■ Assignment ■
Once the line containing "-20.6 | 0.03 |" is found in the entries below, restate it and each following line word for word, stopping after the line containing "-26.0 | -3.29 |".

■ Data extract ■
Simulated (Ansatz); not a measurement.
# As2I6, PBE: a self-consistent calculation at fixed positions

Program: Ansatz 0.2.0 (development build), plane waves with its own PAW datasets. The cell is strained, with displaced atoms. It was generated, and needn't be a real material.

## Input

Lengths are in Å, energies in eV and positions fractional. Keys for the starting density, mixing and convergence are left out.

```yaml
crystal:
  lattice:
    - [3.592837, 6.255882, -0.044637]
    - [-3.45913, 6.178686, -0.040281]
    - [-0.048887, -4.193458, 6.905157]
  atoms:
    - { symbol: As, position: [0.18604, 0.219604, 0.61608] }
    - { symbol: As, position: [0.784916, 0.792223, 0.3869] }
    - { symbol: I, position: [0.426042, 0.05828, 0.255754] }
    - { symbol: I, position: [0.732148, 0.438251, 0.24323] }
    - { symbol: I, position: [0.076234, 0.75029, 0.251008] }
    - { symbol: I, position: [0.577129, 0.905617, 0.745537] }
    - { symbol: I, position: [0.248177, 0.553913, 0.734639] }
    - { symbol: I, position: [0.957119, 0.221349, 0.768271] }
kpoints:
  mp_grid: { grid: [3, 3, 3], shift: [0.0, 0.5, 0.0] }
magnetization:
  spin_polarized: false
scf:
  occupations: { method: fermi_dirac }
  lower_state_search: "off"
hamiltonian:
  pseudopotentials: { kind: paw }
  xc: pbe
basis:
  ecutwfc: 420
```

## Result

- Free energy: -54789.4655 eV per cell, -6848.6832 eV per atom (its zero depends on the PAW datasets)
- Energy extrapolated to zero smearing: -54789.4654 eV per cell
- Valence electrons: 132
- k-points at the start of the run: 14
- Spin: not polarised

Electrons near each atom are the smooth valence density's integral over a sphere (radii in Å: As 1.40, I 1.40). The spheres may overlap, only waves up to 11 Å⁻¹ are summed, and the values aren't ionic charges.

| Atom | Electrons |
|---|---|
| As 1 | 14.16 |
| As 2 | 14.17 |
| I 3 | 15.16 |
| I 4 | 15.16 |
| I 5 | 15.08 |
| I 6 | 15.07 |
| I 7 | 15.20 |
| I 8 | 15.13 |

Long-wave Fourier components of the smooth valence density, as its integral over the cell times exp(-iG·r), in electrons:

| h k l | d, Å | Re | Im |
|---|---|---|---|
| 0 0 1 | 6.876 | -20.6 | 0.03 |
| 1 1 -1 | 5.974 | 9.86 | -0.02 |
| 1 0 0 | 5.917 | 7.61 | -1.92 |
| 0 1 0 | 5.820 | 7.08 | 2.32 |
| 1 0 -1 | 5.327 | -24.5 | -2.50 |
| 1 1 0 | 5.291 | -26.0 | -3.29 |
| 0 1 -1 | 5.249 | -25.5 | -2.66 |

■ Exercise answer ■
| 0 0 1 | 6.876 | -20.6 | 0.03 |
| 1 1 -1 | 5.974 | 9.86 | -0.02 |
| 1 0 0 | 5.917 | 7.61 | -1.92 |
| 0 1 0 | 5.820 | 7.08 | 2.32 |
| 1 0 -1 | 5.327 | -24.5 | -2.50 |
| 1 1 0 | 5.291 | -26.0 | -3.29 |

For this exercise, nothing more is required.